Quote the listing below word for word, stopping after the line that contains "Bond lengths: Si1–N3".

:: Listed entries
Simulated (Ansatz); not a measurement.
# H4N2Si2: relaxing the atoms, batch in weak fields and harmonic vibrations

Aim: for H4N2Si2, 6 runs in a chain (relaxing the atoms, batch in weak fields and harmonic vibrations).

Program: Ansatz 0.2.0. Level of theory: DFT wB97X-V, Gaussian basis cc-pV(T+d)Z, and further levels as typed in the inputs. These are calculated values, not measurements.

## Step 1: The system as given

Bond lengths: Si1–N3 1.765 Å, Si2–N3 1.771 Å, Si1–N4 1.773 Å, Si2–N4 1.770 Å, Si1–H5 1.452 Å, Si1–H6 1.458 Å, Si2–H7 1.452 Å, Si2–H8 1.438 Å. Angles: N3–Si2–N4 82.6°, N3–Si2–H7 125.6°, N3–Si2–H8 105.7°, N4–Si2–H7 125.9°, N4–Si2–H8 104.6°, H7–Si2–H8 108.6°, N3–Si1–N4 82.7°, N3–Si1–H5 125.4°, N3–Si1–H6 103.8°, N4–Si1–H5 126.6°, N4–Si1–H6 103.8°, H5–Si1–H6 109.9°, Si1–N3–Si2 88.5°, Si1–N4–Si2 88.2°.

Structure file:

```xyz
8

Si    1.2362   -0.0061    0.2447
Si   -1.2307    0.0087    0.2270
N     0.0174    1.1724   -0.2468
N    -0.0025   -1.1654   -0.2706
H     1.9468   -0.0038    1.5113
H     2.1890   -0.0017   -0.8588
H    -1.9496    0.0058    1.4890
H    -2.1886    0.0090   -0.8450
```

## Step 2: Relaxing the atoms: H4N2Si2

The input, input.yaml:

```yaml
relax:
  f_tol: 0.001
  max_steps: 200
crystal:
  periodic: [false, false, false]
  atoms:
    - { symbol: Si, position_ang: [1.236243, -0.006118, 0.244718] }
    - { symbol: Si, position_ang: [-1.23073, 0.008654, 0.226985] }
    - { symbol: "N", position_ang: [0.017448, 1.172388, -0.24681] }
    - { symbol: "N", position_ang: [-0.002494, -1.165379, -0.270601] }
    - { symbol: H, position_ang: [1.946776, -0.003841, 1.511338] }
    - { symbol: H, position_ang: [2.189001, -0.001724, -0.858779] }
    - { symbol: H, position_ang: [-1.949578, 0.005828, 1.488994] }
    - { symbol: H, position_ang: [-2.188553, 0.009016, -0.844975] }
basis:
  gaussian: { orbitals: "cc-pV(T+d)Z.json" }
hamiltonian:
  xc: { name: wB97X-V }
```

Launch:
::::

• _Written reply_:
Simulated (Ansatz); not a measurement.
# H4N2Si2: relaxing the atoms, batch in weak fields and harmonic vibrations

Aim: for H4N2Si2, 6 runs in a chain (relaxing the atoms, batch in weak fields and harmonic vibrations).

Program: Ansatz 0.2.0. Level of theory: DFT wB97X-V, Gaussian basis cc-pV(T+d)Z, and further levels as typed in the inputs. These are calculated values, not measurements.

## Step 1: The system as given

Bond lengths: Si1–N3 1.765 Å, Si2–N3 1.771 Å, Si1–N4 1.773 Å, Si2–N4 1.770 Å, Si1–H5 1.452 Å, Si1–H6 1.458 Å, Si2–H7 1.452 Å, Si2–H8 1.438 Å. Angles: N3–Si2–N4 82.6°, N3–Si2–H7 125.6°, N3–Si2–H8 105.7°, N4–Si2–H7 125.9°, N4–Si2–H8 104.6°, H7–Si2–H8 108.6°, N3–Si1–N4 82.7°, N3–Si1–H5 125.4°, N3–Si1–H6 103.8°, N4–Si1–H5 126.6°, N4–Si1–H6 103.8°, H5–Si1–H6 109.9°, Si1–N3–Si2 88.5°, Si1–N4–Si2 88.2°.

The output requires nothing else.